Recorded information:
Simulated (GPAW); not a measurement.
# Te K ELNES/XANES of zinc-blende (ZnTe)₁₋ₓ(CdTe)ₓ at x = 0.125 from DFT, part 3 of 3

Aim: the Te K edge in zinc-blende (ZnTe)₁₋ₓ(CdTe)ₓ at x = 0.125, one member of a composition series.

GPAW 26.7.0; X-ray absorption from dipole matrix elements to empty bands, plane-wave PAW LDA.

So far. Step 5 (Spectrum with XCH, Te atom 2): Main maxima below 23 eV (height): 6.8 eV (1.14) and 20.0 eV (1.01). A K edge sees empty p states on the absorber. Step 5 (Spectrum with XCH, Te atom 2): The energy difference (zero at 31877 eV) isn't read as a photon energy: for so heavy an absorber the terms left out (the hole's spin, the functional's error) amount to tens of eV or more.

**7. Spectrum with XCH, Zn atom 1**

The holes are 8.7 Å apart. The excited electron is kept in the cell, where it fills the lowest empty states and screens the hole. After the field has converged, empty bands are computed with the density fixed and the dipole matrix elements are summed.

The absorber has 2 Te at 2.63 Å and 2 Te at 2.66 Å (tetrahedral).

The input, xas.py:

Task item: Your output should consist solely of the lines from the beginning of the entries through the line containing "The holes are", reproduced exactly.

Expected answer:
Simulated (GPAW); not a measurement.
# Te K ELNES/XANES of zinc-blende (ZnTe)₁₋ₓ(CdTe)ₓ at x = 0.125 from DFT, part 3 of 3

Aim: the Te K edge in zinc-blende (ZnTe)₁₋ₓ(CdTe)ₓ at x = 0.125, one member of a composition series.

GPAW 26.7.0; X-ray absorption from dipole matrix elements to empty bands, plane-wave PAW LDA.

So far. Step 5 (Spectrum with XCH, Te atom 2): Main maxima below 23 eV (height): 6.8 eV (1.14) and 20.0 eV (1.01). A K edge sees empty p states on the absorber. Step 5 (Spectrum with XCH, Te atom 2): The energy difference (zero at 31877 eV) isn't read as a photon energy: for so heavy an absorber the terms left out (the hole's spin, the functional's error) amount to tens of eV or more.

**7. Spectrum with XCH, Zn atom 1**

The holes are 8.7 Å apart. The excited electron is kept in the cell, where it fills the lowest empty states and screens the hole. After the field has converged, empty bands are computed with the density fixed and the dipole matrix elements are summed.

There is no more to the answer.